**Exercise:**
Nothing is to be left out; print all the entries exactly.

**Source data:**
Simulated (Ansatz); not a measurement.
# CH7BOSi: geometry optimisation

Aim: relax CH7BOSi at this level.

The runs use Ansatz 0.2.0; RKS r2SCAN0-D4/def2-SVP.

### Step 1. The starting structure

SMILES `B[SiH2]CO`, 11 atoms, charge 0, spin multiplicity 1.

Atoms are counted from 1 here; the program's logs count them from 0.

**Reply:**
Simulated (Ansatz); not a measurement.
# CH7BOSi: geometry optimisation

Aim: relax CH7BOSi at this level.

The runs use Ansatz 0.2.0; RKS r2SCAN0-D4/def2-SVP.

### Step 1. The starting structure

SMILES `B[SiH2]CO`, 11 atoms, charge 0, spin multiplicity 1.

Atoms are counted from 1 here; the program's logs count them from 0.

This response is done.